→ **WORK ORDER**:
Which lines run from the start of the data below to the line containing "Lu₂AlNi₂: ion backscattering"? Set them down exactly, with none added.

======
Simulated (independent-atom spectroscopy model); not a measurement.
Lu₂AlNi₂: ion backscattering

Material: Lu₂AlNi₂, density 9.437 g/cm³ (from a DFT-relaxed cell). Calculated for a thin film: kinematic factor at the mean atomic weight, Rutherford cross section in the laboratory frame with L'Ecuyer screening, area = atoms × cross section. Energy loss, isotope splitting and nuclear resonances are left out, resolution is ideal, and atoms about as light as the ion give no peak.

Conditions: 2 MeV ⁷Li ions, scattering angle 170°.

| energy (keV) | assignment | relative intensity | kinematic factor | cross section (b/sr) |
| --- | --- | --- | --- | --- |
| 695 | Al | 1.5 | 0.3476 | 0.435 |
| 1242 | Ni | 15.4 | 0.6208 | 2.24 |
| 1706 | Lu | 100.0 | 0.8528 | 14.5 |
======

→ **RESULT**:
Simulated (independent-atom spectroscopy model); not a measurement.
Lu₂AlNi₂: ion backscattering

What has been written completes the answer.